▶ _Work instruction_
Reproduce each record exactly.

▶ _Recorded data_
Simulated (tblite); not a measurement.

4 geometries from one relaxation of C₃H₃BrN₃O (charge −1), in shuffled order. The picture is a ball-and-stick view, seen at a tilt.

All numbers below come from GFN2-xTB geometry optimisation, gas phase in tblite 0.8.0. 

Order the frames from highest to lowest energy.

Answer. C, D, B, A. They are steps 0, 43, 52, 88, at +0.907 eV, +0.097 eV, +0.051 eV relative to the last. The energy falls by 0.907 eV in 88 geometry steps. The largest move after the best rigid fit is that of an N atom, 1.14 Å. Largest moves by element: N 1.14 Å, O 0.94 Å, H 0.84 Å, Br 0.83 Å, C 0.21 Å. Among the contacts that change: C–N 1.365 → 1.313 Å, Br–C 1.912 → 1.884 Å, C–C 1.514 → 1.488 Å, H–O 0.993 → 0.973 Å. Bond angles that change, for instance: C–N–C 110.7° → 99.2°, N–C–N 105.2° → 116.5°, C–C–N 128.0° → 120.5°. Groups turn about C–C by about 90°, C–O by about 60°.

▶ _Task output_
Simulated (tblite); not a measurement.

4 geometries from one relaxation of C₃H₃BrN₃O (charge −1), in shuffled order. The picture is a ball-and-stick view, seen at a tilt.

All numbers below come from GFN2-xTB geometry optimisation, gas phase in tblite 0.8.0. 

Order the frames from highest to lowest energy.

Answer. C, D, B, A. They are steps 0, 43, 52, 88, at +0.907 eV, +0.097 eV, +0.051 eV relative to the last. The energy falls by 0.907 eV in 88 geometry steps. The largest move after the best rigid fit is that of an N atom, 1.14 Å. Largest moves by element: N 1.14 Å, O 0.94 Å, H 0.84 Å, Br 0.83 Å, C 0.21 Å. Among the contacts that change: C–N 1.365 → 1.313 Å, Br–C 1.912 → 1.884 Å, C–C 1.514 → 1.488 Å, H–O 0.993 → 0.973 Å. Bond angles that change, for instance: C–N–C 110.7° → 99.2°, N–C–N 105.2° → 116.5°, C–C–N 128.0° → 120.5°. Groups turn about C–C by about 90°, C–O by about 60°.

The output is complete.